>>>

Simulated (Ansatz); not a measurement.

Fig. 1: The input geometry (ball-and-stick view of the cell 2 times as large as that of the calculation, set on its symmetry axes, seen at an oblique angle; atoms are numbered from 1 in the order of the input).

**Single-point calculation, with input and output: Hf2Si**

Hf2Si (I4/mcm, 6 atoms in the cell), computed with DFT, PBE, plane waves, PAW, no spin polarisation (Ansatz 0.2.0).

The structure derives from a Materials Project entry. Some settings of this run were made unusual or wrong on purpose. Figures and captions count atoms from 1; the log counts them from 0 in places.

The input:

<<<

BRIEF: Print the listing in full, exactly as given.

EXERCISE RESPONSE:
Simulated (Ansatz); not a measurement.

Fig. 1: The input geometry (ball-and-stick view of the cell 2 times as large as that of the calculation, set on its symmetry axes, seen at an oblique angle; atoms are numbered from 1 in the order of the input).

**Single-point calculation, with input and output: Hf2Si**

Hf2Si (I4/mcm, 6 atoms in the cell), computed with DFT, PBE, plane waves, PAW, no spin polarisation (Ansatz 0.2.0).

The structure derives from a Materials Project entry. Some settings of this run were made unusual or wrong on purpose. Figures and captions count atoms from 1; the log counts them from 0 in places.

The input:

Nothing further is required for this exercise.